> **Dataset excerpts**
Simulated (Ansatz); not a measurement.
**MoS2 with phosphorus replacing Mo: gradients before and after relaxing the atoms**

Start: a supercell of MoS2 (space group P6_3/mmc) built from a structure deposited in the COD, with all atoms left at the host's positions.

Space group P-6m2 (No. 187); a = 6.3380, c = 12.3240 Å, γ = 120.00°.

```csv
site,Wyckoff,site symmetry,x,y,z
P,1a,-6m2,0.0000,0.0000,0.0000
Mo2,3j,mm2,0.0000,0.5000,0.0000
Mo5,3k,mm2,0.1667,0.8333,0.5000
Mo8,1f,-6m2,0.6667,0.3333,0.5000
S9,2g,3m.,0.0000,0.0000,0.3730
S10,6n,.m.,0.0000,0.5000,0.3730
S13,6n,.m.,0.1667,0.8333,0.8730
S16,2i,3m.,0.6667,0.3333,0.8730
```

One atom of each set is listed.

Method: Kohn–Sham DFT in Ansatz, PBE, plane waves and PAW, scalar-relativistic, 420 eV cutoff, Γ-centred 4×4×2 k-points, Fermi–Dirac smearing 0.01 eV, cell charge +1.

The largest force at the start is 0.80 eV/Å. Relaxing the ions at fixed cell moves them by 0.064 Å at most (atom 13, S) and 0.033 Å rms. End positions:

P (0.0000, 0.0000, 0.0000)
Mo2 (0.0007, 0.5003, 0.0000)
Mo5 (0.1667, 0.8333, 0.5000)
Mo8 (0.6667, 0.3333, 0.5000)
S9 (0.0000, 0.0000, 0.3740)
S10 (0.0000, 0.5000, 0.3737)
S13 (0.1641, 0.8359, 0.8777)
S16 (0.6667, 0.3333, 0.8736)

> **Exercise**
Copy exactly the lines that run from the first line of the data to the line containing "One atom of each set is listed.", please, with both ends included and nothing else.

> **Response area**
Simulated (Ansatz); not a measurement.
**MoS2 with phosphorus replacing Mo: gradients before and after relaxing the atoms**

Start: a supercell of MoS2 (space group P6_3/mmc) built from a structure deposited in the COD, with all atoms left at the host's positions.

Space group P-6m2 (No. 187); a = 6.3380, c = 12.3240 Å, γ = 120.00°.

```csv
site,Wyckoff,site symmetry,x,y,z
P,1a,-6m2,0.0000,0.0000,0.0000
Mo2,3j,mm2,0.0000,0.5000,0.0000
Mo5,3k,mm2,0.1667,0.8333,0.5000
Mo8,1f,-6m2,0.6667,0.3333,0.5000
S9,2g,3m.,0.0000,0.0000,0.3730
S10,6n,.m.,0.0000,0.5000,0.3730
S13,6n,.m.,0.1667,0.8333,0.8730
S16,2i,3m.,0.6667,0.3333,0.8730
```

One atom of each set is listed.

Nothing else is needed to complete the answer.